Work request – Output everything in the listing exactly, with no line missing.

Extracted entries –
++++++++

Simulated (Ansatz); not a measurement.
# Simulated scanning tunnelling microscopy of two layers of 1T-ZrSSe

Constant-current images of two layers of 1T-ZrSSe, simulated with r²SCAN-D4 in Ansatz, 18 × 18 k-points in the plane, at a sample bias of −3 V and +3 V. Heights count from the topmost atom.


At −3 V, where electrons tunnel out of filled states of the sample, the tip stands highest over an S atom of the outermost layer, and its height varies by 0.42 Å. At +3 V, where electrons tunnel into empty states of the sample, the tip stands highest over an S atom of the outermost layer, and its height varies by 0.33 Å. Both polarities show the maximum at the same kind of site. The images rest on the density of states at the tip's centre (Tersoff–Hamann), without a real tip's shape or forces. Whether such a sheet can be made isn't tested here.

++++++++

Exercise response –
Simulated (Ansatz); not a measurement.
# Simulated scanning tunnelling microscopy of two layers of 1T-ZrSSe

Constant-current images of two layers of 1T-ZrSSe, simulated with r²SCAN-D4 in Ansatz, 18 × 18 k-points in the plane, at a sample bias of −3 V and +3 V. Heights count from the topmost atom.


At −3 V, where electrons tunnel out of filled states of the sample, the tip stands highest over an S atom of the outermost layer, and its height varies by 0.42 Å. At +3 V, where electrons tunnel into empty states of the sample, the tip stands highest over an S atom of the outermost layer, and its height varies by 0.33 Å. Both polarities show the maximum at the same kind of site. The images rest on the density of states at the tip's centre (Tersoff–Hamann), without a real tip's shape or forces. Whether such a sheet can be made isn't tested here.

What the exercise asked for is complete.